————————

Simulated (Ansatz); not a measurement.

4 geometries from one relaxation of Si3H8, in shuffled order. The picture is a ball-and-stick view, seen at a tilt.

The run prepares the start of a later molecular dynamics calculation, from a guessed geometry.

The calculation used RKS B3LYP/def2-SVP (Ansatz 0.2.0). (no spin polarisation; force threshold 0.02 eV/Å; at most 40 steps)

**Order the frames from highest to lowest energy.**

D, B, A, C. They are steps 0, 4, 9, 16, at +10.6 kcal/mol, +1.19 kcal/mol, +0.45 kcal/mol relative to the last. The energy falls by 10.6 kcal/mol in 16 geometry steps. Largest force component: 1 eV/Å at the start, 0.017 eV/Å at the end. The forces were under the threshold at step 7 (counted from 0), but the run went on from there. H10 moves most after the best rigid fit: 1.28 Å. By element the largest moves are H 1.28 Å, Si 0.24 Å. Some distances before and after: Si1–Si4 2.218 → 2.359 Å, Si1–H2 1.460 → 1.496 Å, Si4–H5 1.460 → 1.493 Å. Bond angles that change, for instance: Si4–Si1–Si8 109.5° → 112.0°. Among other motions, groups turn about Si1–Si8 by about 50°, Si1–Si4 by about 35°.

————————

● **Assigned task**: Reproduce the data in full. Nothing in it may be altered.

● **Exercise result**:
Simulated (Ansatz); not a measurement.

4 geometries from one relaxation of Si3H8, in shuffled order. The picture is a ball-and-stick view, seen at a tilt.

The run prepares the start of a later molecular dynamics calculation, from a guessed geometry.

The calculation used RKS B3LYP/def2-SVP (Ansatz 0.2.0). (no spin polarisation; force threshold 0.02 eV/Å; at most 40 steps)

**Order the frames from highest to lowest energy.**

D, B, A, C. They are steps 0, 4, 9, 16, at +10.6 kcal/mol, +1.19 kcal/mol, +0.45 kcal/mol relative to the last. The energy falls by 10.6 kcal/mol in 16 geometry steps. Largest force component: 1 eV/Å at the start, 0.017 eV/Å at the end. The forces were under the threshold at step 7 (counted from 0), but the run went on from there. H10 moves most after the best rigid fit: 1.28 Å. By element the largest moves are H 1.28 Å, Si 0.24 Å. Some distances before and after: Si1–Si4 2.218 → 2.359 Å, Si1–H2 1.460 → 1.496 Å, Si4–H5 1.460 → 1.493 Å. Bond angles that change, for instance: Si4–Si1–Si8 109.5° → 112.0°. Among other motions, groups turn about Si1–Si8 by about 50°, Si1–Si4 by about 35°.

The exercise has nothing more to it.